Give back every line of the data, transcribed exactly.

*Given records*.
___
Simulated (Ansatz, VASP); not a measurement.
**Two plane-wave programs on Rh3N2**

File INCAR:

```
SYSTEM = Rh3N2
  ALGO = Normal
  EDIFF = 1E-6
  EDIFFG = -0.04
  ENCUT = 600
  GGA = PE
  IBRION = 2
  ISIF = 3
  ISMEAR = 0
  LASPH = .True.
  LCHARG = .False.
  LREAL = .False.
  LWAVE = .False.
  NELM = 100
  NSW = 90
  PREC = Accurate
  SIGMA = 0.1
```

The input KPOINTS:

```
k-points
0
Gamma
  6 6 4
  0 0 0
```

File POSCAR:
___

*Your response*.
Simulated (Ansatz, VASP); not a measurement.
**Two plane-wave programs on Rh3N2**

File INCAR:

```
SYSTEM = Rh3N2
  ALGO = Normal
  EDIFF = 1E-6
  EDIFFG = -0.04
  ENCUT = 600
  GGA = PE
  IBRION = 2
  ISIF = 3
  ISMEAR = 0
  LASPH = .True.
  LCHARG = .False.
  LREAL = .False.
  LWAVE = .False.
  NELM = 100
  NSW = 90
  PREC = Accurate
  SIGMA = 0.1
```

The input KPOINTS:

```
k-points
0
Gamma
  6 6 4
  0 0 0
```

File POSCAR:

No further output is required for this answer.